WORK TASK: Exactly as given, restate each record that follows.

DATA EXCERPTS:
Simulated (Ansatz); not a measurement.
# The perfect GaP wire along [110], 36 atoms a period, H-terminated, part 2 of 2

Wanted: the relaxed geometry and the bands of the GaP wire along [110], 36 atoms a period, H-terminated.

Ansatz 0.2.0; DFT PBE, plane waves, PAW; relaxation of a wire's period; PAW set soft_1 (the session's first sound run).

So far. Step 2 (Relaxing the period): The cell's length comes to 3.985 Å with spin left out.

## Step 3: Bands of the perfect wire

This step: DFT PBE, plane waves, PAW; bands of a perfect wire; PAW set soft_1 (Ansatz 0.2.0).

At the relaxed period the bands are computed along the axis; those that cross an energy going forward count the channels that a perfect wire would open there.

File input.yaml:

PROBLEM SOLUTION:
Simulated (Ansatz); not a measurement.
# The perfect GaP wire along [110], 36 atoms a period, H-terminated, part 2 of 2

Wanted: the relaxed geometry and the bands of the GaP wire along [110], 36 atoms a period, H-terminated.

Ansatz 0.2.0; DFT PBE, plane waves, PAW; relaxation of a wire's period; PAW set soft_1 (the session's first sound run).

So far. Step 2 (Relaxing the period): The cell's length comes to 3.985 Å with spin left out.

## Step 3: Bands of the perfect wire

This step: DFT PBE, plane waves, PAW; bands of a perfect wire; PAW set soft_1 (Ansatz 0.2.0).

At the relaxed period the bands are computed along the axis; those that cross an energy going forward count the channels that a perfect wire would open there.

File input.yaml:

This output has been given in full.